BEGIN
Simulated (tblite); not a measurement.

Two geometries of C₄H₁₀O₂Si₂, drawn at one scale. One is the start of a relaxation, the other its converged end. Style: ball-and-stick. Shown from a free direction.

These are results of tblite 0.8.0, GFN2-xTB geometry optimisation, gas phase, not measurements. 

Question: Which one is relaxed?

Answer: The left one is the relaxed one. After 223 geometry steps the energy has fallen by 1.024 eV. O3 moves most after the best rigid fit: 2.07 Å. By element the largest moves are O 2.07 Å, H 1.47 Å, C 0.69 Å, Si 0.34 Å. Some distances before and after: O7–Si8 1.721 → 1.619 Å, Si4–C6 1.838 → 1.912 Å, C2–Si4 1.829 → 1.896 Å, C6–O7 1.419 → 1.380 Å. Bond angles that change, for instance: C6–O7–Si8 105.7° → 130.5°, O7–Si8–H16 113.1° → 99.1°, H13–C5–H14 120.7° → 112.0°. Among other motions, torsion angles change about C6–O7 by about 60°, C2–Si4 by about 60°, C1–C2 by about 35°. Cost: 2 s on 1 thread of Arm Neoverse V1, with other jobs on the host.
END

Assignment
Exactly the lines from the start of the entries through the one bearing "Question: Which one is relaxed?" are to be output, with both ends included.

Reply
Simulated (tblite); not a measurement.

Two geometries of C₄H₁₀O₂Si₂, drawn at one scale. One is the start of a relaxation, the other its converged end. Style: ball-and-stick. Shown from a free direction.

These are results of tblite 0.8.0, GFN2-xTB geometry optimisation, gas phase, not measurements. 

Question: Which one is relaxed?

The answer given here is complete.